Action item:
Every entry must be printed again exactly, with nothing left out.

Supplied records:
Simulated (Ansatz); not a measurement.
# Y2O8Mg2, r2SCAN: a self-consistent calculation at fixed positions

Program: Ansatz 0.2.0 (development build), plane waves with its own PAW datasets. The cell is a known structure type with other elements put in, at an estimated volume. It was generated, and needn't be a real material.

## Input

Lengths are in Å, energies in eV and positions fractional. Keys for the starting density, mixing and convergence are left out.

Task response:
Simulated (Ansatz); not a measurement.
# Y2O8Mg2, r2SCAN: a self-consistent calculation at fixed positions

Program: Ansatz 0.2.0 (development build), plane waves with its own PAW datasets. The cell is a known structure type with other elements put in, at an estimated volume. It was generated, and needn't be a real material.

## Input

Lengths are in Å, energies in eV and positions fractional. Keys for the starting density, mixing and convergence are left out.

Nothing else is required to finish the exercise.